- _Action item_: Begin at the first line of the records below and, please, give each line again exactly until the line with "Settings: plane-wave cutoff" is included.

- _Material supplied_:
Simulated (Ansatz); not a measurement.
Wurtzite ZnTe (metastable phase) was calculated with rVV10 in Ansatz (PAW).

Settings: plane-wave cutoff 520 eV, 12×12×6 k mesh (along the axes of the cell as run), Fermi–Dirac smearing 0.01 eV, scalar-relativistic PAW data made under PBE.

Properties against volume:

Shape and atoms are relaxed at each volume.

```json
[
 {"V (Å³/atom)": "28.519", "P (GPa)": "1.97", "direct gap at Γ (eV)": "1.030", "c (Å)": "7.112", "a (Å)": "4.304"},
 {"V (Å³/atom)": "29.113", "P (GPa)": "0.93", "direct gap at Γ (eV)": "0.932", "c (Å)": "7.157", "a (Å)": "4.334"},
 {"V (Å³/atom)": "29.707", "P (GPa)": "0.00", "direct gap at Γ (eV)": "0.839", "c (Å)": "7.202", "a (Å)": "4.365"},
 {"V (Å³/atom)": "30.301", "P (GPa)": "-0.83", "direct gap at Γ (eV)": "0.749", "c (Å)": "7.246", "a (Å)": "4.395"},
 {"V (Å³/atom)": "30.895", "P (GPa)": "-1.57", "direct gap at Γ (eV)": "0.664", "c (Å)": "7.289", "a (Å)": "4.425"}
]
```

- _Solution_:
Simulated (Ansatz); not a measurement.
Wurtzite ZnTe (metastable phase) was calculated with rVV10 in Ansatz (PAW).

Settings: plane-wave cutoff 520 eV, 12×12×6 k mesh (along the axes of the cell as run), Fermi–Dirac smearing 0.01 eV, scalar-relativistic PAW data made under PBE.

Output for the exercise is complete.